BRIEF
What you return must be every line from the beginning of the data through the line holding "Cell as given: a", unchanged.

· · · · ·

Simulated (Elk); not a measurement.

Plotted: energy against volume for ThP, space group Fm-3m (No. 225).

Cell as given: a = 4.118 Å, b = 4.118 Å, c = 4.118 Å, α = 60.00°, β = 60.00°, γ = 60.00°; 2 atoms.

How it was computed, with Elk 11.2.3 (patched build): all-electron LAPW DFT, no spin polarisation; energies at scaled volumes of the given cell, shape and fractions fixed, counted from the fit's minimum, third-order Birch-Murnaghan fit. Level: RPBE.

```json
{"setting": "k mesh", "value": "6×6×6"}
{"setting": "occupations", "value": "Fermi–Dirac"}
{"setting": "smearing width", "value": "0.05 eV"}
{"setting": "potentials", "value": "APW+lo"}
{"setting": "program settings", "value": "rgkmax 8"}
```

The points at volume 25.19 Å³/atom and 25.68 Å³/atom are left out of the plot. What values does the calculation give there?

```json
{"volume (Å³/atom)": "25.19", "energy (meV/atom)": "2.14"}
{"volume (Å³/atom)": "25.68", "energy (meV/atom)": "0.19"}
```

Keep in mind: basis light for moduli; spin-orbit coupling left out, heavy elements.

· · · · ·

EXPECTED ANSWER
Simulated (Elk); not a measurement.

Plotted: energy against volume for ThP, space group Fm-3m (No. 225).

Cell as given: a = 4.118 Å, b = 4.118 Å, c = 4.118 Å, α = 60.00°, β = 60.00°, γ = 60.00°; 2 atoms.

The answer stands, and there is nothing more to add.